**Work instruction:** In your answer, print every record exactly as it is written.

=== Given records ===

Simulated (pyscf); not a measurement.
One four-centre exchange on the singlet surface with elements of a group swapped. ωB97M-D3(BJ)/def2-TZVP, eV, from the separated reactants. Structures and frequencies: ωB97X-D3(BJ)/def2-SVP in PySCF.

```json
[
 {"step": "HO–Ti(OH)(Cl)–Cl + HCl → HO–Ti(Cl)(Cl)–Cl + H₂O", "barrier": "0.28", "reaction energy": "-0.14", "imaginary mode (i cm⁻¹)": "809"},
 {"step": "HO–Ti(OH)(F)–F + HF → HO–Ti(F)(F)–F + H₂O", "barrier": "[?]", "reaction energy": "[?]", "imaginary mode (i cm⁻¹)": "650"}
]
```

===

**Exercise result:**
Simulated (pyscf); not a measurement.
One four-centre exchange on the singlet surface with elements of a group swapped. ωB97M-D3(BJ)/def2-TZVP, eV, from the separated reactants. Structures and frequencies: ωB97X-D3(BJ)/def2-SVP in PySCF.

```json
[
 {"step": "HO–Ti(OH)(Cl)–Cl + HCl → HO–Ti(Cl)(Cl)–Cl + H₂O", "barrier": "0.28", "reaction energy": "-0.14", "imaginary mode (i cm⁻¹)": "809"},
 {"step": "HO–Ti(OH)(F)–F + HF → HO–Ti(F)(F)–F + H₂O", "barrier": "[?]", "reaction energy": "[?]", "imaginary mode (i cm⁻¹)": "650"}
]
```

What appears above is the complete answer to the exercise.